·····
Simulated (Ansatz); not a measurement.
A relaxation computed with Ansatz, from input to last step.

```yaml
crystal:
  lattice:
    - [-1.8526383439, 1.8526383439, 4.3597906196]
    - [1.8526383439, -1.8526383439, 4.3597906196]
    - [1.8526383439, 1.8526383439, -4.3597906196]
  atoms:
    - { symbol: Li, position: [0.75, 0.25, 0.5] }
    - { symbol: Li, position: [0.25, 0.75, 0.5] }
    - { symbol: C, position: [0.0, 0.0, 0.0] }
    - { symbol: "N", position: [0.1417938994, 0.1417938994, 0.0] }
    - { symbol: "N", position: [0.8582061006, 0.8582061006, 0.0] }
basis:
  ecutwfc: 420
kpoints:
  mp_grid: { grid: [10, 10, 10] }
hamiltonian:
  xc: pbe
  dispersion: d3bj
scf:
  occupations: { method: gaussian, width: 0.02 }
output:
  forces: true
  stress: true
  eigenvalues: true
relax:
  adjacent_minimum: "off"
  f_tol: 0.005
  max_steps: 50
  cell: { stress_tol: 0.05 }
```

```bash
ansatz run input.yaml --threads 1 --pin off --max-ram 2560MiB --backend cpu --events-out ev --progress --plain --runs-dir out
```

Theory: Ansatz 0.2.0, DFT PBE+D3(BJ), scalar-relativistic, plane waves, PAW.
·····

WORK TASK:
Repeat every line of the data, exactly and in full.

ANSWER SPACE:
Simulated (Ansatz); not a measurement.
A relaxation computed with Ansatz, from input to last step.

```yaml
crystal:
  lattice:
    - [-1.8526383439, 1.8526383439, 4.3597906196]
    - [1.8526383439, -1.8526383439, 4.3597906196]
    - [1.8526383439, 1.8526383439, -4.3597906196]
  atoms:
    - { symbol: Li, position: [0.75, 0.25, 0.5] }
    - { symbol: Li, position: [0.25, 0.75, 0.5] }
    - { symbol: C, position: [0.0, 0.0, 0.0] }
    - { symbol: "N", position: [0.1417938994, 0.1417938994, 0.0] }
    - { symbol: "N", position: [0.8582061006, 0.8582061006, 0.0] }
basis:
  ecutwfc: 420
kpoints:
  mp_grid: { grid: [10, 10, 10] }
hamiltonian:
  xc: pbe
  dispersion: d3bj
scf:
  occupations: { method: gaussian, width: 0.02 }
output:
  forces: true
  stress: true
  eigenvalues: true
relax:
  adjacent_minimum: "off"
  f_tol: 0.005
  max_steps: 50
  cell: { stress_tol: 0.05 }
```

```bash
ansatz run input.yaml --threads 1 --pin off --max-ram 2560MiB --backend cpu --events-out ev --progress --plain --runs-dir out
```

Theory: Ansatz 0.2.0, DFT PBE+D3(BJ), scalar-relativistic, plane waves, PAW.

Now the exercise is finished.